________
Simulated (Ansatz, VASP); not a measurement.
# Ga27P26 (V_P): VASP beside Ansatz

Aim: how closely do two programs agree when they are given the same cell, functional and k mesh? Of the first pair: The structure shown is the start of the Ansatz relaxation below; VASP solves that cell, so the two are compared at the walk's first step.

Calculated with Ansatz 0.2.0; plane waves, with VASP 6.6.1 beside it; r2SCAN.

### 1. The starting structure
________

ASSIGNMENT
Give every line of the material again, exactly as it reads.

EXERCISE OUTPUT
Simulated (Ansatz, VASP); not a measurement.
# Ga27P26 (V_P): VASP beside Ansatz

Aim: how closely do two programs agree when they are given the same cell, functional and k mesh? Of the first pair: The structure shown is the start of the Ansatz relaxation below; VASP solves that cell, so the two are compared at the walk's first step.

Calculated with Ansatz 0.2.0; plane waves, with VASP 6.6.1 beside it; r2SCAN.

### 1. The starting structure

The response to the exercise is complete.